Provide an exact copy of the lines from the beginning of the records through the line that includes "- Program: VASP 6.6.1", and of no others.

= Beginning of Section =

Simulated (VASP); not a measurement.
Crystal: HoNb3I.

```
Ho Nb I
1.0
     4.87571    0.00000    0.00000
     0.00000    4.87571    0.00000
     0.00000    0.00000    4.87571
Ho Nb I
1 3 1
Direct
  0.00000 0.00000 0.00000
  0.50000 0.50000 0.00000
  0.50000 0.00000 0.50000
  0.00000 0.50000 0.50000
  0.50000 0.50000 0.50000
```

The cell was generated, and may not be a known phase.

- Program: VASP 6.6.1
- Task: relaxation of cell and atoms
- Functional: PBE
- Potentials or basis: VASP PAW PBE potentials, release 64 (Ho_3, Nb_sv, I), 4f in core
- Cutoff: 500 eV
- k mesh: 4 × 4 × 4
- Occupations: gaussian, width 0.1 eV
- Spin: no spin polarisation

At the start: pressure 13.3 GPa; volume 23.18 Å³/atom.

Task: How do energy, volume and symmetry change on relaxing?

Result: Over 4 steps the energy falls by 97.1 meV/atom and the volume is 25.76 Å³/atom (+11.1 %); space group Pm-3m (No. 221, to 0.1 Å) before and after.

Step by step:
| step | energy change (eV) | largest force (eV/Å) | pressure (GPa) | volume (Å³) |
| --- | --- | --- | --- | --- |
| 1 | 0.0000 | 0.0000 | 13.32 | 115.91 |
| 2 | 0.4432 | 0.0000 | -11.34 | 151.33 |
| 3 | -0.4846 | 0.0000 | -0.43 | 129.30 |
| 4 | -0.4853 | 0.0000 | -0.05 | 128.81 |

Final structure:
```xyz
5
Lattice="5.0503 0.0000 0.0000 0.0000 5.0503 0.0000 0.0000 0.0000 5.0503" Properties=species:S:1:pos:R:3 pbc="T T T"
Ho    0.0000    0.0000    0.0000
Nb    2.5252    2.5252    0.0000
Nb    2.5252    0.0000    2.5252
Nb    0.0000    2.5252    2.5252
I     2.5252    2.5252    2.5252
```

= End of Section =

▶ Your solution:
Simulated (VASP); not a measurement.
Crystal: HoNb3I.

```
Ho Nb I
1.0
     4.87571    0.00000    0.00000
     0.00000    4.87571    0.00000
     0.00000    0.00000    4.87571
Ho Nb I
1 3 1
Direct
  0.00000 0.00000 0.00000
  0.50000 0.50000 0.00000
  0.50000 0.00000 0.50000
  0.00000 0.50000 0.50000
  0.50000 0.50000 0.50000
```

The cell was generated, and may not be a known phase.

- Program: VASP 6.6.1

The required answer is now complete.